[Opening DATA LISTING section]

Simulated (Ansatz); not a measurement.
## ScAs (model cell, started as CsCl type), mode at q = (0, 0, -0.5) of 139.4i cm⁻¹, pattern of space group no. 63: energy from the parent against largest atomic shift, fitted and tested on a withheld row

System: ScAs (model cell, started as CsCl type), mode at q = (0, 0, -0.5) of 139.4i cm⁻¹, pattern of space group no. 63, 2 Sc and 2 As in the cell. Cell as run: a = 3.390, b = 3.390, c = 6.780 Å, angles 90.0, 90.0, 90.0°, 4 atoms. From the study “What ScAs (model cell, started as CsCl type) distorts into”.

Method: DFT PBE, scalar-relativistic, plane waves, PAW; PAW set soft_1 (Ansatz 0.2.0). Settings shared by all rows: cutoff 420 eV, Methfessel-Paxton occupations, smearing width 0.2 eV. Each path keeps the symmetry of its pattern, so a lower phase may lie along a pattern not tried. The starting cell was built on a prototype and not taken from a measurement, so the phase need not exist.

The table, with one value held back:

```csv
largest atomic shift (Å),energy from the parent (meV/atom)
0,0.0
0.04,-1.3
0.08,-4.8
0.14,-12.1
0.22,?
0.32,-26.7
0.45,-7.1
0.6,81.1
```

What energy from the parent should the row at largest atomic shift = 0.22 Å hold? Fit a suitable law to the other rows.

[Closing DATA LISTING section]

- **ASSIGNMENT**
What is needed is an exact copy of every record above.

- **YOUR SOLUTION**
Simulated (Ansatz); not a measurement.
## ScAs (model cell, started as CsCl type), mode at q = (0, 0, -0.5) of 139.4i cm⁻¹, pattern of space group no. 63: energy from the parent against largest atomic shift, fitted and tested on a withheld row

System: ScAs (model cell, started as CsCl type), mode at q = (0, 0, -0.5) of 139.4i cm⁻¹, pattern of space group no. 63, 2 Sc and 2 As in the cell. Cell as run: a = 3.390, b = 3.390, c = 6.780 Å, angles 90.0, 90.0, 90.0°, 4 atoms. From the study “What ScAs (model cell, started as CsCl type) distorts into”.

Method: DFT PBE, scalar-relativistic, plane waves, PAW; PAW set soft_1 (Ansatz 0.2.0). Settings shared by all rows: cutoff 420 eV, Methfessel-Paxton occupations, smearing width 0.2 eV. Each path keeps the symmetry of its pattern, so a lower phase may lie along a pattern not tried. The starting cell was built on a prototype and not taken from a measurement, so the phase need not exist.

The table, with one value held back:

```csv
largest atomic shift (Å),energy from the parent (meV/atom)
0,0.0
0.04,-1.3
0.08,-4.8
0.14,-12.1
0.22,?
0.32,-26.7
0.45,-7.1
0.6,81.1
```

What energy from the parent should the row at largest atomic shift = 0.22 Å hold? Fit a suitable law to the other rows.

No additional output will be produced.